§ Exercise: Set the records down once more so that they match the source word for word.

····················

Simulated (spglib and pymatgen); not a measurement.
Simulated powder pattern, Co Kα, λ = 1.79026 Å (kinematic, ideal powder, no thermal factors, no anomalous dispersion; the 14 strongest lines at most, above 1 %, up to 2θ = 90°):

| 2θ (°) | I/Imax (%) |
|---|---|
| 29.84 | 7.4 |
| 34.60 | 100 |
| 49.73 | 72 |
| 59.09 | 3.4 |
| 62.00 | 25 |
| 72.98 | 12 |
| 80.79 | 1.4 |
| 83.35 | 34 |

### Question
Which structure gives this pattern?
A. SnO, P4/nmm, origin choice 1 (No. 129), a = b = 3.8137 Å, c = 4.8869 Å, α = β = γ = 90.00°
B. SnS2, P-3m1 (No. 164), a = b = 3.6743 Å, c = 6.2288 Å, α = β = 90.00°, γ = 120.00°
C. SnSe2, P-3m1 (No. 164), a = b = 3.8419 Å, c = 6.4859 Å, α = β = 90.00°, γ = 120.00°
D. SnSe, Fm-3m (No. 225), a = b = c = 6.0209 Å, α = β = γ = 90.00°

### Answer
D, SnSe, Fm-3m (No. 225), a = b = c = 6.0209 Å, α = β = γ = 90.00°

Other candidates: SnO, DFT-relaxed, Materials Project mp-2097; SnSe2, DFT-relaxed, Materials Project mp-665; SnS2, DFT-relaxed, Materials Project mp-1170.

····················

§ Written reply:
Simulated (spglib and pymatgen); not a measurement.
Simulated powder pattern, Co Kα, λ = 1.79026 Å (kinematic, ideal powder, no thermal factors, no anomalous dispersion; the 14 strongest lines at most, above 1 %, up to 2θ = 90°):

| 2θ (°) | I/Imax (%) |
|---|---|
| 29.84 | 7.4 |
| 34.60 | 100 |
| 49.73 | 72 |
| 59.09 | 3.4 |
| 62.00 | 25 |
| 72.98 | 12 |
| 80.79 | 1.4 |
| 83.35 | 34 |

### Question
Which structure gives this pattern?
A. SnO, P4/nmm, origin choice 1 (No. 129), a = b = 3.8137 Å, c = 4.8869 Å, α = β = γ = 90.00°
B. SnS2, P-3m1 (No. 164), a = b = 3.6743 Å, c = 6.2288 Å, α = β = 90.00°, γ = 120.00°
C. SnSe2, P-3m1 (No. 164), a = b = 3.8419 Å, c = 6.4859 Å, α = β = 90.00°, γ = 120.00°
D. SnSe, Fm-3m (No. 225), a = b = c = 6.0209 Å, α = β = γ = 90.00°

### Answer
D, SnSe, Fm-3m (No. 225), a = b = c = 6.0209 Å, α = β = γ = 90.00°

Other candidates: SnO, DFT-relaxed, Materials Project mp-2097; SnSe2, DFT-relaxed, Materials Project mp-665; SnS2, DFT-relaxed, Materials Project mp-1170.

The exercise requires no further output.